Extracted entries:
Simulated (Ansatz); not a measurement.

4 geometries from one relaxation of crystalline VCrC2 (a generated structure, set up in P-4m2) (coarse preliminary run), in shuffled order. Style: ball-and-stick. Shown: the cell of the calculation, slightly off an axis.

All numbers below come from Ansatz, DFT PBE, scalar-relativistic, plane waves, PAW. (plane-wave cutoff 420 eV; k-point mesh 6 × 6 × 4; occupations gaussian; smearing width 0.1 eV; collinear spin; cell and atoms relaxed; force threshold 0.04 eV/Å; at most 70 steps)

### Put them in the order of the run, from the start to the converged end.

Required action: Print each entry above exactly as given.

Written reply:
Simulated (Ansatz); not a measurement.

4 geometries from one relaxation of crystalline VCrC2 (a generated structure, set up in P-4m2) (coarse preliminary run), in shuffled order. Style: ball-and-stick. Shown: the cell of the calculation, slightly off an axis.

All numbers below come from Ansatz, DFT PBE, scalar-relativistic, plane waves, PAW. (plane-wave cutoff 420 eV; k-point mesh 6 × 6 × 4; occupations gaussian; smearing width 0.1 eV; collinear spin; cell and atoms relaxed; force threshold 0.04 eV/Å; at most 70 steps)

### Put them in the order of the run, from the start to the converged end.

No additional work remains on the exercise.